=== Exercise ===
The listing below must be reproduced in full, exactly as written.

------ Recorded data ------
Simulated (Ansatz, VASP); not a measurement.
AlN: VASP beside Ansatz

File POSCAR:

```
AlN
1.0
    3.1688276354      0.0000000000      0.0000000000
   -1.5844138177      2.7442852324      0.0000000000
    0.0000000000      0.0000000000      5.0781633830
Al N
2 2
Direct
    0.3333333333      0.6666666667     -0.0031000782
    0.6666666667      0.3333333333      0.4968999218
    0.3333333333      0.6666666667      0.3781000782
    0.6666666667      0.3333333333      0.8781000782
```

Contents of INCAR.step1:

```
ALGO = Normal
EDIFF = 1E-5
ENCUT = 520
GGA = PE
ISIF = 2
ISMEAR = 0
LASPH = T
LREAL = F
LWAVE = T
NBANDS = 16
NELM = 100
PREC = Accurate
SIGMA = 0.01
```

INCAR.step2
------

=== Exercise output ===
Simulated (Ansatz, VASP); not a measurement.
AlN: VASP beside Ansatz

File POSCAR:

```
AlN
1.0
    3.1688276354      0.0000000000      0.0000000000
   -1.5844138177      2.7442852324      0.0000000000
    0.0000000000      0.0000000000      5.0781633830
Al N
2 2
Direct
    0.3333333333      0.6666666667     -0.0031000782
    0.6666666667      0.3333333333      0.4968999218
    0.3333333333      0.6666666667      0.3781000782
    0.6666666667      0.3333333333      0.8781000782
```

Contents of INCAR.step1:

```
ALGO = Normal
EDIFF = 1E-5
ENCUT = 520
GGA = PE
ISIF = 2
ISMEAR = 0
LASPH = T
LREAL = F
LWAVE = T
NBANDS = 16
NELM = 100
PREC = Accurate
SIGMA = 0.01
```

INCAR.step2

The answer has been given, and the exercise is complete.